Assigned task =
The answer should consist of every line of the material, repeated verbatim.

*** Data under study Section Begins ***

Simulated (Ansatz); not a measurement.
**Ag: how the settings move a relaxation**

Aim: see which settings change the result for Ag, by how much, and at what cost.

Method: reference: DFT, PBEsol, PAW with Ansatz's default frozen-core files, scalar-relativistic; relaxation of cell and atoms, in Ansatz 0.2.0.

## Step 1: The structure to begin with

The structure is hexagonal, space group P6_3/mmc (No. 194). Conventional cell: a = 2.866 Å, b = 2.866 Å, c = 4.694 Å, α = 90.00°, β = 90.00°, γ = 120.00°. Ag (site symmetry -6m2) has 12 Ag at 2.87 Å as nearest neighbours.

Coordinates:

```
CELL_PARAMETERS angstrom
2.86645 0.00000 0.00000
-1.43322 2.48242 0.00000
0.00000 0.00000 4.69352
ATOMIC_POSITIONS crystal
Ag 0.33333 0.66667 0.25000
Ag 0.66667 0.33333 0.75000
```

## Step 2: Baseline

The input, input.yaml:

*** Data under study Section Ends ***

Exercise result =
Simulated (Ansatz); not a measurement.
**Ag: how the settings move a relaxation**

Aim: see which settings change the result for Ag, by how much, and at what cost.

Method: reference: DFT, PBEsol, PAW with Ansatz's default frozen-core files, scalar-relativistic; relaxation of cell and atoms, in Ansatz 0.2.0.

## Step 1: The structure to begin with

The structure is hexagonal, space group P6_3/mmc (No. 194). Conventional cell: a = 2.866 Å, b = 2.866 Å, c = 4.694 Å, α = 90.00°, β = 90.00°, γ = 120.00°. Ag (site symmetry -6m2) has 12 Ag at 2.87 Å as nearest neighbours.

Coordinates:

```
CELL_PARAMETERS angstrom
2.86645 0.00000 0.00000
-1.43322 2.48242 0.00000
0.00000 0.00000 4.69352
ATOMIC_POSITIONS crystal
Ag 0.33333 0.66667 0.25000
Ag 0.66667 0.33333 0.75000
```

## Step 2: Baseline

The input, input.yaml:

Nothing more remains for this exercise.